Each entry needs to be repeated exactly, with nothing added or removed.

Entries provided:
+===+
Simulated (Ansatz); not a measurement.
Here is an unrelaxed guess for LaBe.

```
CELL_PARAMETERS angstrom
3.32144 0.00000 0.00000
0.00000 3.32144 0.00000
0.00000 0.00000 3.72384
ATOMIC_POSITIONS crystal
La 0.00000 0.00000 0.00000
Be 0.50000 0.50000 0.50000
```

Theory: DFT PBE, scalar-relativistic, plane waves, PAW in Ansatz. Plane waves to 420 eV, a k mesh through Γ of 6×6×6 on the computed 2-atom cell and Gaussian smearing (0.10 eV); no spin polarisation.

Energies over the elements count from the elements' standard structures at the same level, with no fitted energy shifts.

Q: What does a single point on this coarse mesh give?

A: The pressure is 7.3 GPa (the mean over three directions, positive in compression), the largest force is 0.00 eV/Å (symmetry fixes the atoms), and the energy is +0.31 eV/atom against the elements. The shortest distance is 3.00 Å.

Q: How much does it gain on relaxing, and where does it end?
+===+

Exercise output:
Simulated (Ansatz); not a measurement.
Here is an unrelaxed guess for LaBe.

```
CELL_PARAMETERS angstrom
3.32144 0.00000 0.00000
0.00000 3.32144 0.00000
0.00000 0.00000 3.72384
ATOMIC_POSITIONS crystal
La 0.00000 0.00000 0.00000
Be 0.50000 0.50000 0.50000
```

Theory: DFT PBE, scalar-relativistic, plane waves, PAW in Ansatz. Plane waves to 420 eV, a k mesh through Γ of 6×6×6 on the computed 2-atom cell and Gaussian smearing (0.10 eV); no spin polarisation.

Energies over the elements count from the elements' standard structures at the same level, with no fitted energy shifts.

Q: What does a single point on this coarse mesh give?

A: The pressure is 7.3 GPa (the mean over three directions, positive in compression), the largest force is 0.00 eV/Å (symmetry fixes the atoms), and the energy is +0.31 eV/atom against the elements. The shortest distance is 3.00 Å.

Q: How much does it gain on relaxing, and where does it end?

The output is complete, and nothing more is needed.